┄┄┄┄┄┄┄┄┄┄
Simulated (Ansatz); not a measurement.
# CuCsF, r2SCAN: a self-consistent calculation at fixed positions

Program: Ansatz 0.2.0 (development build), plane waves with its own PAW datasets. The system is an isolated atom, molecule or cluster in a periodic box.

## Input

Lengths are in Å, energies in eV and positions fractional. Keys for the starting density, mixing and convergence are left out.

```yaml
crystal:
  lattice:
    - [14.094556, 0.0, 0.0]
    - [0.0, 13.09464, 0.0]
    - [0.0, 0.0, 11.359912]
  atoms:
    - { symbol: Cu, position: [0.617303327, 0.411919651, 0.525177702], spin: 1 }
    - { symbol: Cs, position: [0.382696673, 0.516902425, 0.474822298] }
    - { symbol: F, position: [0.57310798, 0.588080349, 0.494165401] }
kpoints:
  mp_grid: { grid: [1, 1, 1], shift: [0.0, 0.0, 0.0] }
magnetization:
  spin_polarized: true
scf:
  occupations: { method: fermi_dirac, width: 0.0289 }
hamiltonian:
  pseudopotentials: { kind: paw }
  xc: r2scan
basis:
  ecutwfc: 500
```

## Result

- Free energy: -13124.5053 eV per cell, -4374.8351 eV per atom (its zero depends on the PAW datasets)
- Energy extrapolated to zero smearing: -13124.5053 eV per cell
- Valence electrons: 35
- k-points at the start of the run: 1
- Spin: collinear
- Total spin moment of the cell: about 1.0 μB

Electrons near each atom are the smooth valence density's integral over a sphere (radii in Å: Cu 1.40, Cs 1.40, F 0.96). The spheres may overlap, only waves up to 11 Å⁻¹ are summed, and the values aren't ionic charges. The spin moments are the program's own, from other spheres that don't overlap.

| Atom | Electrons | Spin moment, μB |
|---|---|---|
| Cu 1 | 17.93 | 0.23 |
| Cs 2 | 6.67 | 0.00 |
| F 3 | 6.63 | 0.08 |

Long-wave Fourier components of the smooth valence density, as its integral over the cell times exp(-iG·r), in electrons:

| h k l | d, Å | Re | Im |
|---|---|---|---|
┄┄┄┄┄┄┄┄┄┄

Working from the records above, write out verbatim only the lines from the line containing "Long-wave Fourier components" through the line containing "Å | Re | Im |".

Long-wave Fourier components of the smooth valence density, as its integral over the cell times exp(-iG·r), in electrons:

| h k l | d, Å | Re | Im |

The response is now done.